Assignment >> Among the lines below, restate word for word only those from the line with "Find the intrinsic" through the line with "A film of it", with both end lines kept.

Study material >>
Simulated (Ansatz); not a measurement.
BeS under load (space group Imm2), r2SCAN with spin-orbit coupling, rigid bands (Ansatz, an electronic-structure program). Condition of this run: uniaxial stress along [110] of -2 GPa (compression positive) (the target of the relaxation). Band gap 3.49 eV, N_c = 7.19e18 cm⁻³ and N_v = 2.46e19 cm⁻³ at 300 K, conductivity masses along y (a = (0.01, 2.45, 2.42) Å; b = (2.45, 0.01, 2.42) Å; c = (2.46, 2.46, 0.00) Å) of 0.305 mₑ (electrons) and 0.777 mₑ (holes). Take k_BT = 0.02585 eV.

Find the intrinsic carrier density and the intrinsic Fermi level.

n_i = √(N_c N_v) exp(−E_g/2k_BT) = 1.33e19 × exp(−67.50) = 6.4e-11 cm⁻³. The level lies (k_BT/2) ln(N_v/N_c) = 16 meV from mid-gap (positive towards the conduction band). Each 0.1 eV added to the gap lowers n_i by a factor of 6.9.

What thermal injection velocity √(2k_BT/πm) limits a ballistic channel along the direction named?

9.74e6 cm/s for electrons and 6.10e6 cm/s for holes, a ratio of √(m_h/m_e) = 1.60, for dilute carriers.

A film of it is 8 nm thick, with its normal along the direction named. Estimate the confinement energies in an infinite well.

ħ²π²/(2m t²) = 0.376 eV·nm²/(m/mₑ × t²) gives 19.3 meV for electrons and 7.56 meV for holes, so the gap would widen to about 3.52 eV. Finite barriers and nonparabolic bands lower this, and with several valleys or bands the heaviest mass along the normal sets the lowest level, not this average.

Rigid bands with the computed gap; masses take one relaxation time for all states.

Exercise solution >>
Find the intrinsic carrier density and the intrinsic Fermi level.

n_i = √(N_c N_v) exp(−E_g/2k_BT) = 1.33e19 × exp(−67.50) = 6.4e-11 cm⁻³. The level lies (k_BT/2) ln(N_v/N_c) = 16 meV from mid-gap (positive towards the conduction band). Each 0.1 eV added to the gap lowers n_i by a factor of 6.9.

What thermal injection velocity √(2k_BT/πm) limits a ballistic channel along the direction named?

9.74e6 cm/s for electrons and 6.10e6 cm/s for holes, a ratio of √(m_h/m_e) = 1.60, for dilute carriers.

A film of it is 8 nm thick, with its normal along the direction named. Estimate the confinement energies in an infinite well.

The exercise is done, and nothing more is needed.